ASSIGNMENT
Among the lines below, a stretch begins at the one with "What happens along the run?" and ends at the one with "Answer. Over 13". Repeat that stretch exactly, ends included.

SOURCE DATA
..........

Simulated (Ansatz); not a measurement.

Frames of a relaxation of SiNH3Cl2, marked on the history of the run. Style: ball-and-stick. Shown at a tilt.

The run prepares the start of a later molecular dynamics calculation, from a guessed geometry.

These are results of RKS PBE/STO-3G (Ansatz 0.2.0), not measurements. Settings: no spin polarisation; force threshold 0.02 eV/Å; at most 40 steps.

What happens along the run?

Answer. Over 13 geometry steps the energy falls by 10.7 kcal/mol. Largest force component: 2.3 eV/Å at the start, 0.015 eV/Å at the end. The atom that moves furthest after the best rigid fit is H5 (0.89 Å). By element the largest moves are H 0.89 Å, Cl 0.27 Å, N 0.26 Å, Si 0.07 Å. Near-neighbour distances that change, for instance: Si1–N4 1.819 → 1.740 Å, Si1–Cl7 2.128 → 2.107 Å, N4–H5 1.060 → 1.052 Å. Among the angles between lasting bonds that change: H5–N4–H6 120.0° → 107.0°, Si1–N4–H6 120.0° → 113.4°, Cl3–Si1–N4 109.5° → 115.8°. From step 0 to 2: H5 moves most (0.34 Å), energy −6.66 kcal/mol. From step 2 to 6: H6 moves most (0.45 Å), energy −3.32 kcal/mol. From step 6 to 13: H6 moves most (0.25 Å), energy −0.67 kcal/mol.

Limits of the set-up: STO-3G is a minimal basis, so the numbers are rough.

..........

WRITTEN REPLY
What happens along the run?

Answer. Over 13 geometry steps the energy falls by 10.7 kcal/mol. Largest force component: 2.3 eV/Å at the start, 0.015 eV/Å at the end. The atom that moves furthest after the best rigid fit is H5 (0.89 Å). By element the largest moves are H 0.89 Å, Cl 0.27 Å, N 0.26 Å, Si 0.07 Å. Near-neighbour distances that change, for instance: Si1–N4 1.819 → 1.740 Å, Si1–Cl7 2.128 → 2.107 Å, N4–H5 1.060 → 1.052 Å. Among the angles between lasting bonds that change: H5–N4–H6 120.0° → 107.0°, Si1–N4–H6 120.0° → 113.4°, Cl3–Si1–N4 109.5° → 115.8°. From step 0 to 2: H5 moves most (0.34 Å), energy −6.66 kcal/mol. From step 2 to 6: H6 moves most (0.45 Å), energy −3.32 kcal/mol. From step 6 to 13: H6 moves most (0.25 Å), energy −0.67 kcal/mol.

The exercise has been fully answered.